EXERCISE: Return the data below exactly, stopping after the line with "Ansatz 0.2.0 |".

SUPPLIED DATA:
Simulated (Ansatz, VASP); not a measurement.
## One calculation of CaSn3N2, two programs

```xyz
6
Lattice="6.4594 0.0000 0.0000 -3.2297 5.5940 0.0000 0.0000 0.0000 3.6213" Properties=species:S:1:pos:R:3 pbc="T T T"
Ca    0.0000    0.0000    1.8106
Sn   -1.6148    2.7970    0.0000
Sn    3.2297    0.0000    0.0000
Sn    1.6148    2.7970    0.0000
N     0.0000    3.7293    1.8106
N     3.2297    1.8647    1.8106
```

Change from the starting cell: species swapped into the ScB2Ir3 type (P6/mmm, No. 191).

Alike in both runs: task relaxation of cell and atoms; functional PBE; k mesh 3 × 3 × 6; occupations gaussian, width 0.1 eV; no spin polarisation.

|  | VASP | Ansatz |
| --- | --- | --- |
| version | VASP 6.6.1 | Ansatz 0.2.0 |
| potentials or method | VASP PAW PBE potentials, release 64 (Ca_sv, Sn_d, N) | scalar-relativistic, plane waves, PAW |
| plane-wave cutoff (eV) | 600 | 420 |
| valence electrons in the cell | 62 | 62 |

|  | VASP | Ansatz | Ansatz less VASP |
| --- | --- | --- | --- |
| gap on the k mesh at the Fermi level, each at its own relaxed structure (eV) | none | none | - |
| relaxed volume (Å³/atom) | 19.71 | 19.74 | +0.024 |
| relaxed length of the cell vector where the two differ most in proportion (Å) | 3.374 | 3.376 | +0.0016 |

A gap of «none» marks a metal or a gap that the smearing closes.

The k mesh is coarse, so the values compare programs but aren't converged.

YOUR RESPONSE:
Simulated (Ansatz, VASP); not a measurement.
## One calculation of CaSn3N2, two programs

```xyz
6
Lattice="6.4594 0.0000 0.0000 -3.2297 5.5940 0.0000 0.0000 0.0000 3.6213" Properties=species:S:1:pos:R:3 pbc="T T T"
Ca    0.0000    0.0000    1.8106
Sn   -1.6148    2.7970    0.0000
Sn    3.2297    0.0000    0.0000
Sn    1.6148    2.7970    0.0000
N     0.0000    3.7293    1.8106
N     3.2297    1.8647    1.8106
```

Change from the starting cell: species swapped into the ScB2Ir3 type (P6/mmm, No. 191).

Alike in both runs: task relaxation of cell and atoms; functional PBE; k mesh 3 × 3 × 6; occupations gaussian, width 0.1 eV; no spin polarisation.

|  | VASP | Ansatz |
| --- | --- | --- |
| version | VASP 6.6.1 | Ansatz 0.2.0 |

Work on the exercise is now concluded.